__Assigned task__
Whatever appears in the data below, copy it exactly.

━━━━━ Available data ━━━━━
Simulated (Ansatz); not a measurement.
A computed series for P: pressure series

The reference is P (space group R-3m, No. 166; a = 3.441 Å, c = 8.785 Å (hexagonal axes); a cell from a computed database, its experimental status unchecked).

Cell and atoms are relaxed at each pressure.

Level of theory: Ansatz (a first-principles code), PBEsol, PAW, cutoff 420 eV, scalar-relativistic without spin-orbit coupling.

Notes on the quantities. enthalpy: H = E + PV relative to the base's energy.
━━━━━

__Written solution__
Simulated (Ansatz); not a measurement.
A computed series for P: pressure series

The reference is P (space group R-3m, No. 166; a = 3.441 Å, c = 8.785 Å (hexagonal axes); a cell from a computed database, its experimental status unchecked).

Cell and atoms are relaxed at each pressure.

Level of theory: Ansatz (a first-principles code), PBEsol, PAW, cutoff 420 eV, scalar-relativistic without spin-orbit coupling.

Notes on the quantities. enthalpy: H = E + PV relative to the base's energy.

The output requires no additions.